*Requirement*. Print exactly those lines that run from the beginning of the data to the line bearing "Localised functions give", inclusive.

++++ Data to examine

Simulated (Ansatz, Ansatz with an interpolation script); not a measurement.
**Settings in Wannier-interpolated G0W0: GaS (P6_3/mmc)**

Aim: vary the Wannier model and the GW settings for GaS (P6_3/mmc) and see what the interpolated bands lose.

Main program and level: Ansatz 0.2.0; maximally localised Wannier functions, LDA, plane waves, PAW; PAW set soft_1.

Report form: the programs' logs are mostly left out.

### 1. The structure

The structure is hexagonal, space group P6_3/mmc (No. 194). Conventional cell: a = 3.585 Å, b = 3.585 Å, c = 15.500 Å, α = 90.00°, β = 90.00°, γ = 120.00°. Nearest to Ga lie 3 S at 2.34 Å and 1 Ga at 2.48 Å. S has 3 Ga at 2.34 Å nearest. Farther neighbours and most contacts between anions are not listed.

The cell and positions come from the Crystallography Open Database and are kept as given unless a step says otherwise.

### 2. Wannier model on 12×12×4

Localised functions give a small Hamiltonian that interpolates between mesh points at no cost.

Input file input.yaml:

++++++++

*Task solution*.
Simulated (Ansatz, Ansatz with an interpolation script); not a measurement.
**Settings in Wannier-interpolated G0W0: GaS (P6_3/mmc)**

Aim: vary the Wannier model and the GW settings for GaS (P6_3/mmc) and see what the interpolated bands lose.

Main program and level: Ansatz 0.2.0; maximally localised Wannier functions, LDA, plane waves, PAW; PAW set soft_1.

Report form: the programs' logs are mostly left out.

### 1. The structure

The structure is hexagonal, space group P6_3/mmc (No. 194). Conventional cell: a = 3.585 Å, b = 3.585 Å, c = 15.500 Å, α = 90.00°, β = 90.00°, γ = 120.00°. Nearest to Ga lie 3 S at 2.34 Å and 1 Ga at 2.48 Å. S has 3 Ga at 2.34 Å nearest. Farther neighbours and most contacts between anions are not listed.

The cell and positions come from the Crystallography Open Database and are kept as given unless a step says otherwise.

### 2. Wannier model on 12×12×4

Localised functions give a small Hamiltonian that interpolates between mesh points at no cost.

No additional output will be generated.